GIVEN INFORMATION:
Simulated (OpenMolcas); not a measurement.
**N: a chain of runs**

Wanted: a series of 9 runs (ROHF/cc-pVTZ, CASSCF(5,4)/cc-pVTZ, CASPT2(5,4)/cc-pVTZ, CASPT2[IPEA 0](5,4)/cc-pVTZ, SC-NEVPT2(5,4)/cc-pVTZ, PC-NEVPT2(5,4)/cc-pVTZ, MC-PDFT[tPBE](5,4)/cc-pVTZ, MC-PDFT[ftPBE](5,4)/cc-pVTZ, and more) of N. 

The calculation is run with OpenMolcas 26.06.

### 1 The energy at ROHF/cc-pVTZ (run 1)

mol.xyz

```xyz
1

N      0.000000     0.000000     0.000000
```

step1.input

ASSIGNED TASK:
In the listing above, locate the line containing "Wanted: a series" and the line containing "The calculation is run with OpenMolcas 26.06.". Extract those two lines and every line between them, exactly as written, and only those.

TASK SOLUTION:
Wanted: a series of 9 runs (ROHF/cc-pVTZ, CASSCF(5,4)/cc-pVTZ, CASPT2(5,4)/cc-pVTZ, CASPT2[IPEA 0](5,4)/cc-pVTZ, SC-NEVPT2(5,4)/cc-pVTZ, PC-NEVPT2(5,4)/cc-pVTZ, MC-PDFT[tPBE](5,4)/cc-pVTZ, MC-PDFT[ftPBE](5,4)/cc-pVTZ, and more) of N. 

The calculation is run with OpenMolcas 26.06.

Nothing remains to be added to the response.